Material supplied:
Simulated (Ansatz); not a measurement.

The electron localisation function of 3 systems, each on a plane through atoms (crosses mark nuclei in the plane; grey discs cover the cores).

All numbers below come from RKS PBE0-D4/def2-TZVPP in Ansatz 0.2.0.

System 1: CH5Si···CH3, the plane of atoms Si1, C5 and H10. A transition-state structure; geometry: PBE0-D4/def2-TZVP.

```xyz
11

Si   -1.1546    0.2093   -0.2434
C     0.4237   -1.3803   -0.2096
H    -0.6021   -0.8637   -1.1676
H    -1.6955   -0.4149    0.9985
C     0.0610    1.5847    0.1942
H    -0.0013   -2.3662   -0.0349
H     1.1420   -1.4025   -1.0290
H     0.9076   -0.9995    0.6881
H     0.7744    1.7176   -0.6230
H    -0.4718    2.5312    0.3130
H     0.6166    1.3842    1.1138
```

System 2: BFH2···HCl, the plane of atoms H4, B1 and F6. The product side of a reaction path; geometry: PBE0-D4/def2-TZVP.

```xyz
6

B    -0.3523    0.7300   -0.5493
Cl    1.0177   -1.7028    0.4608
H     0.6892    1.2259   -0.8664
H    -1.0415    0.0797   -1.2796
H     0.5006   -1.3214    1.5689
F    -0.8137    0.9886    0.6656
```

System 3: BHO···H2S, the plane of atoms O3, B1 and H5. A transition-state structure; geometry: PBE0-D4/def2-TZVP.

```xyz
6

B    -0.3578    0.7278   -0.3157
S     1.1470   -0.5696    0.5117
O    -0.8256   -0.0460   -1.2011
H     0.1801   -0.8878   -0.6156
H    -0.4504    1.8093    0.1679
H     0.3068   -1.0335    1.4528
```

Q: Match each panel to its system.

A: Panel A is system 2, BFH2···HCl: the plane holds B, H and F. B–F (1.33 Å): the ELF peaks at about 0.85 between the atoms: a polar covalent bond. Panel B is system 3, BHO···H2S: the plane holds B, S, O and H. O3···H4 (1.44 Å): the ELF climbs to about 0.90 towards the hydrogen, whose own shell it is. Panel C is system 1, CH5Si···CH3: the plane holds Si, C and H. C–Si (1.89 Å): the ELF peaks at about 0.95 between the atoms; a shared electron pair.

Task item:
Your answer should consist solely of the lines above from the line with "System 2: BFH2···HCl, the" to the line with "Q: Match each panel to its system.", both included, reproduced exactly.

Answer box:
System 2: BFH2···HCl, the plane of atoms H4, B1 and F6. The product side of a reaction path; geometry: PBE0-D4/def2-TZVP.

```xyz
6

B    -0.3523    0.7300   -0.5493
Cl    1.0177   -1.7028    0.4608
H     0.6892    1.2259   -0.8664
H    -1.0415    0.0797   -1.2796
H     0.5006   -1.3214    1.5689
F    -0.8137    0.9886    0.6656
```

System 3: BHO···H2S, the plane of atoms O3, B1 and H5. A transition-state structure; geometry: PBE0-D4/def2-TZVP.

```xyz
6

B    -0.3578    0.7278   -0.3157
S     1.1470   -0.5696    0.5117
O    -0.8256   -0.0460   -1.2011
H     0.1801   -0.8878   -0.6156
H    -0.4504    1.8093    0.1679
H     0.3068   -1.0335    1.4528
```

Q: Match each panel to its system.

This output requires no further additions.